--------

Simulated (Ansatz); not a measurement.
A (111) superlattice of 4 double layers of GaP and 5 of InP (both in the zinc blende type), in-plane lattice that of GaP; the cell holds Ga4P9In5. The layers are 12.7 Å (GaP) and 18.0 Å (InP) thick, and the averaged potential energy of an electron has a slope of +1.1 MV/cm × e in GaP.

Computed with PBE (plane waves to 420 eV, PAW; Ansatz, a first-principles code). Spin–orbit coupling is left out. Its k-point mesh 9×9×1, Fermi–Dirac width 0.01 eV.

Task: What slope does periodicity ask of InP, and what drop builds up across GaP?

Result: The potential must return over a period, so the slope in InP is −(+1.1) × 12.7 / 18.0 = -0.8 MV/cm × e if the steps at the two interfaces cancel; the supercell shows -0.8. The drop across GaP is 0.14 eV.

--------

Could you output every entry above exactly as it stands?

Response
Simulated (Ansatz); not a measurement.
A (111) superlattice of 4 double layers of GaP and 5 of InP (both in the zinc blende type), in-plane lattice that of GaP; the cell holds Ga4P9In5. The layers are 12.7 Å (GaP) and 18.0 Å (InP) thick, and the averaged potential energy of an electron has a slope of +1.1 MV/cm × e in GaP.

Computed with PBE (plane waves to 420 eV, PAW; Ansatz, a first-principles code). Spin–orbit coupling is left out. Its k-point mesh 9×9×1, Fermi–Dirac width 0.01 eV.

Task: What slope does periodicity ask of InP, and what drop builds up across GaP?

Result: The potential must return over a period, so the slope in InP is −(+1.1) × 12.7 / 18.0 = -0.8 MV/cm × e if the steps at the two interfaces cancel; the supercell shows -0.8. The drop across GaP is 0.14 eV.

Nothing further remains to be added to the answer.